Raw data:
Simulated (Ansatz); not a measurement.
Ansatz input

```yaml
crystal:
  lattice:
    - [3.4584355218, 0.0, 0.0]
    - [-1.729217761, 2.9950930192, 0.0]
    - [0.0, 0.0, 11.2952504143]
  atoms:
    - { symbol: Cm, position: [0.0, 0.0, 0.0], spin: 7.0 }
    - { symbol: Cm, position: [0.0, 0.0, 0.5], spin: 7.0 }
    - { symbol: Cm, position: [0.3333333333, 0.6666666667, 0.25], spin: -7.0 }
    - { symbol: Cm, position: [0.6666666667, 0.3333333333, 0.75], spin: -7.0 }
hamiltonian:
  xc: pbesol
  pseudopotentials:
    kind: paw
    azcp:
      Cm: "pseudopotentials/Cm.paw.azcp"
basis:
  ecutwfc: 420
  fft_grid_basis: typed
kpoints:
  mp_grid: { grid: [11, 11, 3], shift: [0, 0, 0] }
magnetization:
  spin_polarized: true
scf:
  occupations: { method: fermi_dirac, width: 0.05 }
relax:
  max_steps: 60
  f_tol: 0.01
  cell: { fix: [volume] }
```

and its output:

Action item:
The full set of entries above has to be restated exactly.

Task output:
Simulated (Ansatz); not a measurement.
Ansatz input

```yaml
crystal:
  lattice:
    - [3.4584355218, 0.0, 0.0]
    - [-1.729217761, 2.9950930192, 0.0]
    - [0.0, 0.0, 11.2952504143]
  atoms:
    - { symbol: Cm, position: [0.0, 0.0, 0.0], spin: 7.0 }
    - { symbol: Cm, position: [0.0, 0.0, 0.5], spin: 7.0 }
    - { symbol: Cm, position: [0.3333333333, 0.6666666667, 0.25], spin: -7.0 }
    - { symbol: Cm, position: [0.6666666667, 0.3333333333, 0.75], spin: -7.0 }
hamiltonian:
  xc: pbesol
  pseudopotentials:
    kind: paw
    azcp:
      Cm: "pseudopotentials/Cm.paw.azcp"
basis:
  ecutwfc: 420
  fft_grid_basis: typed
kpoints:
  mp_grid: { grid: [11, 11, 3], shift: [0, 0, 0] }
magnetization:
  spin_polarized: true
scf:
  occupations: { method: fermi_dirac, width: 0.05 }
relax:
  max_steps: 60
  f_tol: 0.01
  cell: { fix: [volume] }
```

and its output:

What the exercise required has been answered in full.